Work item =>
Going down the data below, set down exactly the line with "Standard-state values (1" and each line after it through the line with "-618 J/K at 1300 K."; no other lines.

· · · · · · ·

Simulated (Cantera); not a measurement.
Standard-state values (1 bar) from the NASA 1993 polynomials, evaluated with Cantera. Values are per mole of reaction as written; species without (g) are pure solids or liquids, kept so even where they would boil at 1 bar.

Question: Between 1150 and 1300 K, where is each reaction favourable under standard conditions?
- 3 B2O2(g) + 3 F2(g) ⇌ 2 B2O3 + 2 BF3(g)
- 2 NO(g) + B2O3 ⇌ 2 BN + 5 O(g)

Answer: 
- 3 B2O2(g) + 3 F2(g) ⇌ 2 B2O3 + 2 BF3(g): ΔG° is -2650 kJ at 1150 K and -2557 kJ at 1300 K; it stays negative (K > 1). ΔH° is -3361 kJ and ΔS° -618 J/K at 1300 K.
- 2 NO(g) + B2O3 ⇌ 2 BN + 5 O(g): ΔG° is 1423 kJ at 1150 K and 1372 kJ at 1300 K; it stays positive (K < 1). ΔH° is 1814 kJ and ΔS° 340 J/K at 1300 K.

· · · · · · ·

Answer box =>
Standard-state values (1 bar) from the NASA 1993 polynomials, evaluated with Cantera. Values are per mole of reaction as written; species without (g) are pure solids or liquids, kept so even where they would boil at 1 bar.

Question: Between 1150 and 1300 K, where is each reaction favourable under standard conditions?
- 3 B2O2(g) + 3 F2(g) ⇌ 2 B2O3 + 2 BF3(g)
- 2 NO(g) + B2O3 ⇌ 2 BN + 5 O(g)

Answer: 
- 3 B2O2(g) + 3 F2(g) ⇌ 2 B2O3 + 2 BF3(g): ΔG° is -2650 kJ at 1150 K and -2557 kJ at 1300 K; it stays negative (K > 1). ΔH° is -3361 kJ and ΔS° -618 J/K at 1300 K.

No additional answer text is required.